### Work item
Could you return the lines below exactly, from the first line up to and including the line that holds "Relaxation of a"?

══ Extracted material ══

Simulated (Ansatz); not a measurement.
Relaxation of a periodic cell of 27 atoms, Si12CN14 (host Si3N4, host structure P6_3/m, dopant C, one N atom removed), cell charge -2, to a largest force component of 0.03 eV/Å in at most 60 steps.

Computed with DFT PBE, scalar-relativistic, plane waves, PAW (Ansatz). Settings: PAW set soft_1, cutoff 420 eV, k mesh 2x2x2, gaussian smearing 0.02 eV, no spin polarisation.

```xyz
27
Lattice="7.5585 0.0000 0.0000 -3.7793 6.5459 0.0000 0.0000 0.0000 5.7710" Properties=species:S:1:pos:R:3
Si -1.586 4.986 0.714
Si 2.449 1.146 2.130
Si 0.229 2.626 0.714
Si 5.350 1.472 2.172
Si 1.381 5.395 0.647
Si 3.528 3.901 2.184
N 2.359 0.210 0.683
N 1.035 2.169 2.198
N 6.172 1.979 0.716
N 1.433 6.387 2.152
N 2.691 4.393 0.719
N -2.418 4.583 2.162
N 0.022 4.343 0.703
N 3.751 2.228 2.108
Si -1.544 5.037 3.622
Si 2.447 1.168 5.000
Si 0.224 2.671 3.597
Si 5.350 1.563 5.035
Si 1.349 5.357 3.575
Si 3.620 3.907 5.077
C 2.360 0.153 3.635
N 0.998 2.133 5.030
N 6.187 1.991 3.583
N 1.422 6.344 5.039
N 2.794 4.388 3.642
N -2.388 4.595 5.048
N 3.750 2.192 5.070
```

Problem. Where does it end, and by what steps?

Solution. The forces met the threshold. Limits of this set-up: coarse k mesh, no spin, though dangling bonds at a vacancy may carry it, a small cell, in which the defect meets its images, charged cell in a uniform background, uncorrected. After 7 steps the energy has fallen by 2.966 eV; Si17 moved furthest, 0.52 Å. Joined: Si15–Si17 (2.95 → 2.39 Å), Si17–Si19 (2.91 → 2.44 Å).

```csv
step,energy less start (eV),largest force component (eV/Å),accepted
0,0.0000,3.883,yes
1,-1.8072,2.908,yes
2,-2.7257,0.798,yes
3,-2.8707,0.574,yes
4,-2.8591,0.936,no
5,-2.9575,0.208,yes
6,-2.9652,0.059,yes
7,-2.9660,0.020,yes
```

═══

### Written solution
Simulated (Ansatz); not a measurement.
Relaxation of a periodic cell of 27 atoms, Si12CN14 (host Si3N4, host structure P6_3/m, dopant C, one N atom removed), cell charge -2, to a largest force component of 0.03 eV/Å in at most 60 steps.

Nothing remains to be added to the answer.